------------------------
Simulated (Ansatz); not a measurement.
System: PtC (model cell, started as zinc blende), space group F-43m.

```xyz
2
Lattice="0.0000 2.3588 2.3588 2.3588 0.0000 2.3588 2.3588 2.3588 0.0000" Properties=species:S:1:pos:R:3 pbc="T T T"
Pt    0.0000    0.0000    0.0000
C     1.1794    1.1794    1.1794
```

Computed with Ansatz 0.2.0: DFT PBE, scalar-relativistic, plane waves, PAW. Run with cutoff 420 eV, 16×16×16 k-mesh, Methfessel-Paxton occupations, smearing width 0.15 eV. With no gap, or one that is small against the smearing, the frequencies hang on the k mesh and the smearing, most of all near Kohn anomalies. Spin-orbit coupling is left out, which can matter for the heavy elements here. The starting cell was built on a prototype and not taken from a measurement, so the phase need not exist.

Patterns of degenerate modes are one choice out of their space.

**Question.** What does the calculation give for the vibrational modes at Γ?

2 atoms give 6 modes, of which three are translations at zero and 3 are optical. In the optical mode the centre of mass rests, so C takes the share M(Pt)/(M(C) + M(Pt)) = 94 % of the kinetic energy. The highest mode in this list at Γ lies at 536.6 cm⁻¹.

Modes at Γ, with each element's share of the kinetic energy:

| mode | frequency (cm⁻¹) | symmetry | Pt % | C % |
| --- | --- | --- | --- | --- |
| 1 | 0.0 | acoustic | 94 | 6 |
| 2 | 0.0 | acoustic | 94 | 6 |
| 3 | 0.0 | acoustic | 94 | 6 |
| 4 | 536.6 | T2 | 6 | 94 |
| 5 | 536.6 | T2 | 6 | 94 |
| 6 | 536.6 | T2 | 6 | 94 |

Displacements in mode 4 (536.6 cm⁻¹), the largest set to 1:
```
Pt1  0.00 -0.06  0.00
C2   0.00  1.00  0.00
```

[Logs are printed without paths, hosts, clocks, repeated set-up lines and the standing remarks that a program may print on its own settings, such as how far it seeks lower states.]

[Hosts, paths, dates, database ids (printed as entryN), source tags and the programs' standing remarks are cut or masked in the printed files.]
------------------------

ASSIGNMENT: Once the line containing "[Logs are printed" has been set down, nothing more is wanted; set down each line of the listing above up to it exactly, starting with the first.

RESULT:
Simulated (Ansatz); not a measurement.
System: PtC (model cell, started as zinc blende), space group F-43m.

```xyz
2
Lattice="0.0000 2.3588 2.3588 2.3588 0.0000 2.3588 2.3588 2.3588 0.0000" Properties=species:S:1:pos:R:3 pbc="T T T"
Pt    0.0000    0.0000    0.0000
C     1.1794    1.1794    1.1794
```

Computed with Ansatz 0.2.0: DFT PBE, scalar-relativistic, plane waves, PAW. Run with cutoff 420 eV, 16×16×16 k-mesh, Methfessel-Paxton occupations, smearing width 0.15 eV. With no gap, or one that is small against the smearing, the frequencies hang on the k mesh and the smearing, most of all near Kohn anomalies. Spin-orbit coupling is left out, which can matter for the heavy elements here. The starting cell was built on a prototype and not taken from a measurement, so the phase need not exist.

Patterns of degenerate modes are one choice out of their space.

**Question.** What does the calculation give for the vibrational modes at Γ?

2 atoms give 6 modes, of which three are translations at zero and 3 are optical. In the optical mode the centre of mass rests, so C takes the share M(Pt)/(M(C) + M(Pt)) = 94 % of the kinetic energy. The highest mode in this list at Γ lies at 536.6 cm⁻¹.

Modes at Γ, with each element's share of the kinetic energy:

| mode | frequency (cm⁻¹) | symmetry | Pt % | C % |
| --- | --- | --- | --- | --- |
| 1 | 0.0 | acoustic | 94 | 6 |
| 2 | 0.0 | acoustic | 94 | 6 |
| 3 | 0.0 | acoustic | 94 | 6 |
| 4 | 536.6 | T2 | 6 | 94 |
| 5 | 536.6 | T2 | 6 | 94 |
| 6 | 536.6 | T2 | 6 | 94 |

Displacements in mode 4 (536.6 cm⁻¹), the largest set to 1:
```
Pt1  0.00 -0.06  0.00
C2   0.00  1.00  0.00
```

[Logs are printed without paths, hosts, clocks, repeated set-up lines and the standing remarks that a program may print on its own settings, such as how far it seeks lower states.]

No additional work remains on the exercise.